Segment Open

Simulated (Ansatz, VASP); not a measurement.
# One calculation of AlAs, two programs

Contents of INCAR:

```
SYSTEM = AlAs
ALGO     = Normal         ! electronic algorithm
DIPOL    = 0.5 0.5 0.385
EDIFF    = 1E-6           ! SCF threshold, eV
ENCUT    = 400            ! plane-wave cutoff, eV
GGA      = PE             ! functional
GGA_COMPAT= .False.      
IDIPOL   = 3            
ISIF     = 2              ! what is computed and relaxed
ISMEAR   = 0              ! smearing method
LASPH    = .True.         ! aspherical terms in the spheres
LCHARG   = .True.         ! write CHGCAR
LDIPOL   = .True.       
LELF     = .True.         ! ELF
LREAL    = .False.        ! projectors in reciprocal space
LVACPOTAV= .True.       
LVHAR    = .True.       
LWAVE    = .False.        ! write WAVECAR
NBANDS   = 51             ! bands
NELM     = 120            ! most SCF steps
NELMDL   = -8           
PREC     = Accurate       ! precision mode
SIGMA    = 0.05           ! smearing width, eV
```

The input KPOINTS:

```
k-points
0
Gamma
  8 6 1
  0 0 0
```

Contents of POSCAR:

Segment Closed

Every line above is to be transcribed exactly, with nothing missed.

# Reply
Simulated (Ansatz, VASP); not a measurement.
# One calculation of AlAs, two programs

Contents of INCAR:

```
SYSTEM = AlAs
ALGO     = Normal         ! electronic algorithm
DIPOL    = 0.5 0.5 0.385
EDIFF    = 1E-6           ! SCF threshold, eV
ENCUT    = 400            ! plane-wave cutoff, eV
GGA      = PE             ! functional
GGA_COMPAT= .False.      
IDIPOL   = 3            
ISIF     = 2              ! what is computed and relaxed
ISMEAR   = 0              ! smearing method
LASPH    = .True.         ! aspherical terms in the spheres
LCHARG   = .True.         ! write CHGCAR
LDIPOL   = .True.       
LELF     = .True.         ! ELF
LREAL    = .False.        ! projectors in reciprocal space
LVACPOTAV= .True.       
LVHAR    = .True.       
LWAVE    = .False.        ! write WAVECAR
NBANDS   = 51             ! bands
NELM     = 120            ! most SCF steps
NELMDL   = -8           
PREC     = Accurate       ! precision mode
SIGMA    = 0.05           ! smearing width, eV
```

The input KPOINTS:

```
k-points
0
Gamma
  8 6 1
  0 0 0
```

Contents of POSCAR:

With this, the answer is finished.